_Work order_
Write out the whole listing again, exactly.

_Data to examine_
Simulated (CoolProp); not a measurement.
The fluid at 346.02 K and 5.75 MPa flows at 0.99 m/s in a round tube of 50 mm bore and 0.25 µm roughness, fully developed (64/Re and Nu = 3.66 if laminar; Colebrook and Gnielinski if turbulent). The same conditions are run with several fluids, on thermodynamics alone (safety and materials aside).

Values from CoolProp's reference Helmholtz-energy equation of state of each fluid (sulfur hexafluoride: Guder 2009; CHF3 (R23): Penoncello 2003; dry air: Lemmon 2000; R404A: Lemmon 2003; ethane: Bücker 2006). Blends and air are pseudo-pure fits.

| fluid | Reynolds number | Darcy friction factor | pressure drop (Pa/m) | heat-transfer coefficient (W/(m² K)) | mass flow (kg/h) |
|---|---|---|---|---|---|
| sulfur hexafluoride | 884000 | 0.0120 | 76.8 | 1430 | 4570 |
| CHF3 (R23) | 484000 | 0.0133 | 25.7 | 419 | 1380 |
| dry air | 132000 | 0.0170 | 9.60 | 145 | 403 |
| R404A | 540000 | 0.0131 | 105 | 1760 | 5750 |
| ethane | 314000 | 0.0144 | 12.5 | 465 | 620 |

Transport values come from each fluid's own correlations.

_Answer area_
Simulated (CoolProp); not a measurement.
The fluid at 346.02 K and 5.75 MPa flows at 0.99 m/s in a round tube of 50 mm bore and 0.25 µm roughness, fully developed (64/Re and Nu = 3.66 if laminar; Colebrook and Gnielinski if turbulent). The same conditions are run with several fluids, on thermodynamics alone (safety and materials aside).

Values from CoolProp's reference Helmholtz-energy equation of state of each fluid (sulfur hexafluoride: Guder 2009; CHF3 (R23): Penoncello 2003; dry air: Lemmon 2000; R404A: Lemmon 2003; ethane: Bücker 2006). Blends and air are pseudo-pure fits.

| fluid | Reynolds number | Darcy friction factor | pressure drop (Pa/m) | heat-transfer coefficient (W/(m² K)) | mass flow (kg/h) |
|---|---|---|---|---|---|
| sulfur hexafluoride | 884000 | 0.0120 | 76.8 | 1430 | 4570 |
| CHF3 (R23) | 484000 | 0.0133 | 25.7 | 419 | 1380 |
| dry air | 132000 | 0.0170 | 9.60 | 145 | 403 |
| R404A | 540000 | 0.0131 | 105 | 1760 | 5750 |
| ethane | 314000 | 0.0144 | 12.5 | 465 | 620 |

Transport values come from each fluid's own correlations.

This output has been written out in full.